....................

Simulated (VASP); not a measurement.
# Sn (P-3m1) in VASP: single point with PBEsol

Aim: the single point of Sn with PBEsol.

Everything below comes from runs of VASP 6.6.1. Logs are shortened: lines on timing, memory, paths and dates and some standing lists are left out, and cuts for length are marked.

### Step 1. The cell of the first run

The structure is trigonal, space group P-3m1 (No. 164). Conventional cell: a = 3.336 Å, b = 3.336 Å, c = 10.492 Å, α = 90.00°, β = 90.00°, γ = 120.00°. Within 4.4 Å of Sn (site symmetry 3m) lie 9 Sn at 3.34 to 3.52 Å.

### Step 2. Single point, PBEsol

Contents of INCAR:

....................

- Brief
Please repeat the data above verbatim, all of it.

- Result
Simulated (VASP); not a measurement.
# Sn (P-3m1) in VASP: single point with PBEsol

Aim: the single point of Sn with PBEsol.

Everything below comes from runs of VASP 6.6.1. Logs are shortened: lines on timing, memory, paths and dates and some standing lists are left out, and cuts for length are marked.

### Step 1. The cell of the first run

The structure is trigonal, space group P-3m1 (No. 164). Conventional cell: a = 3.336 Å, b = 3.336 Å, c = 10.492 Å, α = 90.00°, β = 90.00°, γ = 120.00°. Within 4.4 Å of Sn (site symmetry 3m) lie 9 Sn at 3.34 to 3.52 Å.

### Step 2. Single point, PBEsol

Contents of INCAR:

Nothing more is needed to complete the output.